* [Work item]: The records below are to be duplicated exactly as they appear.

* [Supplied data]:
=-=-=-=-=
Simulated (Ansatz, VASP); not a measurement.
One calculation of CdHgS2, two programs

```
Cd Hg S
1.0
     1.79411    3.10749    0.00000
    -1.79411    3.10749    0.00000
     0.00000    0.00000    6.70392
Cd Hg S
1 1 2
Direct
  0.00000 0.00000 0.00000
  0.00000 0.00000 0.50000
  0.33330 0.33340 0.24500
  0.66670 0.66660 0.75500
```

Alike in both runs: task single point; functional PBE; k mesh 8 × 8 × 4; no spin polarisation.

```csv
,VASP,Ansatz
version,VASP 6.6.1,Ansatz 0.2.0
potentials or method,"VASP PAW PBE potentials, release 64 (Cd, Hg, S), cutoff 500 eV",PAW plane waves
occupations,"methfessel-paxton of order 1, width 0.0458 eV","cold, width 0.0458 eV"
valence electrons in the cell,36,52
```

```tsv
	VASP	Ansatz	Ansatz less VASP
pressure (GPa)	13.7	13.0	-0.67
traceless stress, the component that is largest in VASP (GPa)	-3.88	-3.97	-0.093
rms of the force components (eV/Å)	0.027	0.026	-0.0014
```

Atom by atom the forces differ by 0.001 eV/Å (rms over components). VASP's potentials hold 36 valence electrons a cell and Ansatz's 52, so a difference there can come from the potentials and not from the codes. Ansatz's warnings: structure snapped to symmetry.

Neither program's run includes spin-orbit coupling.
=-=-=-=-=

* [Task response]:
Simulated (Ansatz, VASP); not a measurement.
One calculation of CdHgS2, two programs

```
Cd Hg S
1.0
     1.79411    3.10749    0.00000
    -1.79411    3.10749    0.00000
     0.00000    0.00000    6.70392
Cd Hg S
1 1 2
Direct
  0.00000 0.00000 0.00000
  0.00000 0.00000 0.50000
  0.33330 0.33340 0.24500
  0.66670 0.66660 0.75500
```

Alike in both runs: task single point; functional PBE; k mesh 8 × 8 × 4; no spin polarisation.

```csv
,VASP,Ansatz
version,VASP 6.6.1,Ansatz 0.2.0
potentials or method,"VASP PAW PBE potentials, release 64 (Cd, Hg, S), cutoff 500 eV",PAW plane waves
occupations,"methfessel-paxton of order 1, width 0.0458 eV","cold, width 0.0458 eV"
valence electrons in the cell,36,52
```

```tsv
	VASP	Ansatz	Ansatz less VASP
pressure (GPa)	13.7	13.0	-0.67
traceless stress, the component that is largest in VASP (GPa)	-3.88	-3.97	-0.093
rms of the force components (eV/Å)	0.027	0.026	-0.0014
```

Atom by atom the forces differ by 0.001 eV/Å (rms over components). VASP's potentials hold 36 valence electrons a cell and Ansatz's 52, so a difference there can come from the potentials and not from the codes. Ansatz's warnings: structure snapped to symmetry.

Neither program's run includes spin-orbit coupling.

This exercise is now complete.